• [Work item] Write out the entries below exactly. End with the line that contains "- Spin: not polarised".

• [Available data]
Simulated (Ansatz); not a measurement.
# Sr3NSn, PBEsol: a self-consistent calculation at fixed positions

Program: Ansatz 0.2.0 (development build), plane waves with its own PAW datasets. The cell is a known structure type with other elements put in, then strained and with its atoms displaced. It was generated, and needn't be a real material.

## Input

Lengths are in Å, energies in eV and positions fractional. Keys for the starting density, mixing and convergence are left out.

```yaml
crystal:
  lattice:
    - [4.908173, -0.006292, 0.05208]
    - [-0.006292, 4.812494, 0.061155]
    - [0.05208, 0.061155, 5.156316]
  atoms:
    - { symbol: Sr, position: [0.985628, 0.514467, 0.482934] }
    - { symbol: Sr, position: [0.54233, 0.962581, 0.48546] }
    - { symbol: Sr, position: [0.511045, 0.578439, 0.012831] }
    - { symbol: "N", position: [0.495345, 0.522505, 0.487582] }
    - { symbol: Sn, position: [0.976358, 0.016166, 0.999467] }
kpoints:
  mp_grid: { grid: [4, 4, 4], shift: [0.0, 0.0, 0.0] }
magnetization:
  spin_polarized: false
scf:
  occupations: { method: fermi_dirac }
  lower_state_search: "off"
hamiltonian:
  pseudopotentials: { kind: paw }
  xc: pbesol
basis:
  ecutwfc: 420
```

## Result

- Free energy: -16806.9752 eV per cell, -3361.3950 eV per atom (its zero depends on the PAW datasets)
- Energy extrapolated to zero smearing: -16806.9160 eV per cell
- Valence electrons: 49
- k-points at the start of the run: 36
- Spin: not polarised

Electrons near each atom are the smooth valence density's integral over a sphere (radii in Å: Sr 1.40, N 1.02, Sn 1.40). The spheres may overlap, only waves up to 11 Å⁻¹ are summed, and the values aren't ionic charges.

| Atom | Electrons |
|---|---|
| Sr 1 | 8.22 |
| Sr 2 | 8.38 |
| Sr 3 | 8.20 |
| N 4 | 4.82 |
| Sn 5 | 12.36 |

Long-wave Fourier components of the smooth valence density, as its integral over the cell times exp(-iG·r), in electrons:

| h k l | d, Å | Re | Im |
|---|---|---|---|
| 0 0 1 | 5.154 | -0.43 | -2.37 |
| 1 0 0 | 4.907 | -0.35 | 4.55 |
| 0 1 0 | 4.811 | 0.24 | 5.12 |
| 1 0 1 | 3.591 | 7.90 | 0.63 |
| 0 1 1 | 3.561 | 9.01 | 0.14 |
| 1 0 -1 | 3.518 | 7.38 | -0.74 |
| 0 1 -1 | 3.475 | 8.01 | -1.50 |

• [Response box]
Simulated (Ansatz); not a measurement.
# Sr3NSn, PBEsol: a self-consistent calculation at fixed positions

Program: Ansatz 0.2.0 (development build), plane waves with its own PAW datasets. The cell is a known structure type with other elements put in, then strained and with its atoms displaced. It was generated, and needn't be a real material.

## Input

Lengths are in Å, energies in eV and positions fractional. Keys for the starting density, mixing and convergence are left out.

```yaml
crystal:
  lattice:
    - [4.908173, -0.006292, 0.05208]
    - [-0.006292, 4.812494, 0.061155]
    - [0.05208, 0.061155, 5.156316]
  atoms:
    - { symbol: Sr, position: [0.985628, 0.514467, 0.482934] }
    - { symbol: Sr, position: [0.54233, 0.962581, 0.48546] }
    - { symbol: Sr, position: [0.511045, 0.578439, 0.012831] }
    - { symbol: "N", position: [0.495345, 0.522505, 0.487582] }
    - { symbol: Sn, position: [0.976358, 0.016166, 0.999467] }
kpoints:
  mp_grid: { grid: [4, 4, 4], shift: [0.0, 0.0, 0.0] }
magnetization:
  spin_polarized: false
scf:
  occupations: { method: fermi_dirac }
  lower_state_search: "off"
hamiltonian:
  pseudopotentials: { kind: paw }
  xc: pbesol
basis:
  ecutwfc: 420
```

## Result

- Free energy: -16806.9752 eV per cell, -3361.3950 eV per atom (its zero depends on the PAW datasets)
- Energy extrapolated to zero smearing: -16806.9160 eV per cell
- Valence electrons: 49
- k-points at the start of the run: 36
- Spin: not polarised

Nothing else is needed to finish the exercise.